------------------------------
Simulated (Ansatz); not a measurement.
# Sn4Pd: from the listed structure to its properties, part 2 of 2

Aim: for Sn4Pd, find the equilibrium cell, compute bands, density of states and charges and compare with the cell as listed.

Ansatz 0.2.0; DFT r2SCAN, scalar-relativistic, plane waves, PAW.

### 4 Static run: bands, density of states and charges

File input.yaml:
------------------------------

• [Required action]:
All the records, as written, must be given again.

• [Result]:
Simulated (Ansatz); not a measurement.
# Sn4Pd: from the listed structure to its properties, part 2 of 2

Aim: for Sn4Pd, find the equilibrium cell, compute bands, density of states and charges and compare with the cell as listed.

Ansatz 0.2.0; DFT r2SCAN, scalar-relativistic, plane waves, PAW.

### 4 Static run: bands, density of states and charges

File input.yaml:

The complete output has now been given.